********

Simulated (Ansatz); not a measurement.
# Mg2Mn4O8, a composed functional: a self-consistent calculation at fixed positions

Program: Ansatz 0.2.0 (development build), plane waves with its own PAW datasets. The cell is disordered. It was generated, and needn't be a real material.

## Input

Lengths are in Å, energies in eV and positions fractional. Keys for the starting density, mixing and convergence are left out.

********

WORK ITEM >>
Set down each entry again, unchanged.

EXERCISE RESULT >>
Simulated (Ansatz); not a measurement.
# Mg2Mn4O8, a composed functional: a self-consistent calculation at fixed positions

Program: Ansatz 0.2.0 (development build), plane waves with its own PAW datasets. The cell is disordered. It was generated, and needn't be a real material.

## Input

Lengths are in Å, energies in eV and positions fractional. Keys for the starting density, mixing and convergence are left out.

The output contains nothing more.